(Data to examine begins)

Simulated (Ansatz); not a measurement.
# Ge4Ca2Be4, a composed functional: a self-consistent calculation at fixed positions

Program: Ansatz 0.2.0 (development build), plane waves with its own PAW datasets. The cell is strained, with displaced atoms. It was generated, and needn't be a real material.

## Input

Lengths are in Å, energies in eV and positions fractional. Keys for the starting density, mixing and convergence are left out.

(Data to examine ends)

• Work task: Set down the material above again, word for word.

• Written reply:
Simulated (Ansatz); not a measurement.
# Ge4Ca2Be4, a composed functional: a self-consistent calculation at fixed positions

Program: Ansatz 0.2.0 (development build), plane waves with its own PAW datasets. The cell is strained, with displaced atoms. It was generated, and needn't be a real material.

## Input

Lengths are in Å, energies in eV and positions fractional. Keys for the starting density, mixing and convergence are left out.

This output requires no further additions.